--- Required action ---
The listing that follows must be given again in full and exactly.

--- The data ---
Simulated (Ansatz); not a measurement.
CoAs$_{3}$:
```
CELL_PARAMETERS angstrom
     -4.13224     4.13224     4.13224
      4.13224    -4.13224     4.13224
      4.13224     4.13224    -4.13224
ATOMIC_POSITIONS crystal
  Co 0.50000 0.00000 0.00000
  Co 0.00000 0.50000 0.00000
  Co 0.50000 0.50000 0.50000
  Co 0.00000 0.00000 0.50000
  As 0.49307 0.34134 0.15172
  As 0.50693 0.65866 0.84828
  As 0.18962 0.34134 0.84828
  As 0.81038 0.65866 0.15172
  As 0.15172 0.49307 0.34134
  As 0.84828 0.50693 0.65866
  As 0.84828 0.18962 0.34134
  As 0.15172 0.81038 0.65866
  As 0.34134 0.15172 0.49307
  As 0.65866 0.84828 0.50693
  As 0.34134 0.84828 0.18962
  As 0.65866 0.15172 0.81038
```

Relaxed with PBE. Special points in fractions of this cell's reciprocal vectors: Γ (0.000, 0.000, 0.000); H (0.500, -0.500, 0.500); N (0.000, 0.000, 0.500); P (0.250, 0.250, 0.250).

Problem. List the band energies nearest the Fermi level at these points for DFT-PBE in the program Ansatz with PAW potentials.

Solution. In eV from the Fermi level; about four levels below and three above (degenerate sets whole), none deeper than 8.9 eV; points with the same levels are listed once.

--- Task output ---
Simulated (Ansatz); not a measurement.
CoAs$_{3}$:
```
CELL_PARAMETERS angstrom
     -4.13224     4.13224     4.13224
      4.13224    -4.13224     4.13224
      4.13224     4.13224    -4.13224
ATOMIC_POSITIONS crystal
  Co 0.50000 0.00000 0.00000
  Co 0.00000 0.50000 0.00000
  Co 0.50000 0.50000 0.50000
  Co 0.00000 0.00000 0.50000
  As 0.49307 0.34134 0.15172
  As 0.50693 0.65866 0.84828
  As 0.18962 0.34134 0.84828
  As 0.81038 0.65866 0.15172
  As 0.15172 0.49307 0.34134
  As 0.84828 0.50693 0.65866
  As 0.84828 0.18962 0.34134
  As 0.15172 0.81038 0.65866
  As 0.34134 0.15172 0.49307
  As 0.65866 0.84828 0.50693
  As 0.34134 0.84828 0.18962
  As 0.65866 0.15172 0.81038
```

Relaxed with PBE. Special points in fractions of this cell's reciprocal vectors: Γ (0.000, 0.000, 0.000); H (0.500, -0.500, 0.500); N (0.000, 0.000, 0.500); P (0.250, 0.250, 0.250).

Problem. List the band energies nearest the Fermi level at these points for DFT-PBE in the program Ansatz with PAW potentials.

Solution. In eV from the Fermi level; about four levels below and three above (degenerate sets whole), none deeper than 8.9 eV; points with the same levels are listed once.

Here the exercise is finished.